Top of Recorded information

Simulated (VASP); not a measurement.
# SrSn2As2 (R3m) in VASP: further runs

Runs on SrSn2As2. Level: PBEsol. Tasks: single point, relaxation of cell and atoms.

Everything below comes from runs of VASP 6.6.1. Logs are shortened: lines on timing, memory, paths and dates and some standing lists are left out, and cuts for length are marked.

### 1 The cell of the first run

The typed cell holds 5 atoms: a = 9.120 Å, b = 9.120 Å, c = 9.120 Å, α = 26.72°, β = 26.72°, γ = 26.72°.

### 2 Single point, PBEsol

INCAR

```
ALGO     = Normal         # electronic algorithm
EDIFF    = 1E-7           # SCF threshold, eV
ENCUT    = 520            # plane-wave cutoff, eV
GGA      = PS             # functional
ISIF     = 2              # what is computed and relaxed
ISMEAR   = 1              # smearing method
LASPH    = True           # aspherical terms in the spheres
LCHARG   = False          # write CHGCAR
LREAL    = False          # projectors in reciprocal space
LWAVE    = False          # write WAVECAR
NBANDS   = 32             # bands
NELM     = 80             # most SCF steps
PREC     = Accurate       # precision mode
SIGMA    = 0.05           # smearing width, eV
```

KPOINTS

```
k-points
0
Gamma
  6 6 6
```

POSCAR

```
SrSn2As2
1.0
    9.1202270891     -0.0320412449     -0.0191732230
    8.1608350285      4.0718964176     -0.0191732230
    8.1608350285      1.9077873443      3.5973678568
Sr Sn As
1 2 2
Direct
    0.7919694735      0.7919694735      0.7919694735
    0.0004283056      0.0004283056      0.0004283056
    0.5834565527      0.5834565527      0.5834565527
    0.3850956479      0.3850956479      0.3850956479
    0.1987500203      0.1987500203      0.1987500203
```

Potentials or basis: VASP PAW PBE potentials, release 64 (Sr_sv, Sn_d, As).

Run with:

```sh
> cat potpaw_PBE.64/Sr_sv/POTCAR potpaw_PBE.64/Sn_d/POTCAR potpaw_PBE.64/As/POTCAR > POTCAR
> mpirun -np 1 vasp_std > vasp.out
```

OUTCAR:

Bottom of Recorded information

• [Assigned task]:
Set down, exactly as they appear above, all lines from the one that has "Everything below comes" down to the one that has "### 1 The cell of the first run", including those two and no others.

• [Exercise response]:
Everything below comes from runs of VASP 6.6.1. Logs are shortened: lines on timing, memory, paths and dates and some standing lists are left out, and cuts for length are marked.

### 1 The cell of the first run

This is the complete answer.